◆ Assigned task: Each record should be set down again so that it matches the original exactly.

◆ Stored data:
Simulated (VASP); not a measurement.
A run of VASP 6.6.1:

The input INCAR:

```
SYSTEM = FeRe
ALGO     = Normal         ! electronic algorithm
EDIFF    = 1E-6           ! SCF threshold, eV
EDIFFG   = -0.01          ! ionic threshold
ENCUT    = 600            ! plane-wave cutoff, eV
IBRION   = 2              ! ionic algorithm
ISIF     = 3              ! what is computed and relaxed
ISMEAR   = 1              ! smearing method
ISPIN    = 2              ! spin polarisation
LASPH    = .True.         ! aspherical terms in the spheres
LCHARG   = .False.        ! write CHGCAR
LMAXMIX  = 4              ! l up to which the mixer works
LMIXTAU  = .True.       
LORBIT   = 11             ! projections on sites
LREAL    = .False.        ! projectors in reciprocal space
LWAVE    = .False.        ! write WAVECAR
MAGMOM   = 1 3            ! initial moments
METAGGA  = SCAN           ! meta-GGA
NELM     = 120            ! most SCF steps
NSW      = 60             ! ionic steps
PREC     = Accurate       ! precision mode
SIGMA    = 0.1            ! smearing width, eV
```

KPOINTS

◆ Response:
Simulated (VASP); not a measurement.
A run of VASP 6.6.1:

The input INCAR:

```
SYSTEM = FeRe
ALGO     = Normal         ! electronic algorithm
EDIFF    = 1E-6           ! SCF threshold, eV
EDIFFG   = -0.01          ! ionic threshold
ENCUT    = 600            ! plane-wave cutoff, eV
IBRION   = 2              ! ionic algorithm
ISIF     = 3              ! what is computed and relaxed
ISMEAR   = 1              ! smearing method
ISPIN    = 2              ! spin polarisation
LASPH    = .True.         ! aspherical terms in the spheres
LCHARG   = .False.        ! write CHGCAR
LMAXMIX  = 4              ! l up to which the mixer works
LMIXTAU  = .True.       
LORBIT   = 11             ! projections on sites
LREAL    = .False.        ! projectors in reciprocal space
LWAVE    = .False.        ! write WAVECAR
MAGMOM   = 1 3            ! initial moments
METAGGA  = SCAN           ! meta-GGA
NELM     = 120            ! most SCF steps
NSW      = 60             ! ionic steps
PREC     = Accurate       ! precision mode
SIGMA    = 0.1            ! smearing width, eV
```

KPOINTS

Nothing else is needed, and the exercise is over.